++++++++
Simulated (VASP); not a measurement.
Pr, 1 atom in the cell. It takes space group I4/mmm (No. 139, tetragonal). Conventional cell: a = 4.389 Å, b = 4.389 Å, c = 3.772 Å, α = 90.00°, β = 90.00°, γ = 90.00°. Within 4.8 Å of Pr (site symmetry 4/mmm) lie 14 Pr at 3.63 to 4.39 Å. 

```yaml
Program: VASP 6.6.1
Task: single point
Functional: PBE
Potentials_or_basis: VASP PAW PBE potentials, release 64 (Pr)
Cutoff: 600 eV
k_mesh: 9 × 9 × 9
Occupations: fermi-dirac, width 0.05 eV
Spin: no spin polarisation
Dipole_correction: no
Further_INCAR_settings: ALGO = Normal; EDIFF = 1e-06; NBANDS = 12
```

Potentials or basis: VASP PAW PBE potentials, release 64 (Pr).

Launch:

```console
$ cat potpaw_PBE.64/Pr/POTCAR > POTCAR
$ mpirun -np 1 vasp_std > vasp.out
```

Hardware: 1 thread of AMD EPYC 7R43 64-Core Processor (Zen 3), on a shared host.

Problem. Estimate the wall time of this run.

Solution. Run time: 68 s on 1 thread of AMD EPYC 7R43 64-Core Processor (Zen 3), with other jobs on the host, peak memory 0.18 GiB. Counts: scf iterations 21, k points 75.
++++++++

**REQUIRED ACTION**
Scan the entries above for the line containing "Potentials or basis: VASP", and copy it and all lines after it exactly, down to and including the line containing "Problem. Estimate the wall time of this run.".

**RESPONSE BOX**
Potentials or basis: VASP PAW PBE potentials, release 64 (Pr).

Launch:

```console
$ cat potpaw_PBE.64/Pr/POTCAR > POTCAR
$ mpirun -np 1 vasp_std > vasp.out
```

Hardware: 1 thread of AMD EPYC 7R43 64-Core Processor (Zen 3), on a shared host.

Problem. Estimate the wall time of this run.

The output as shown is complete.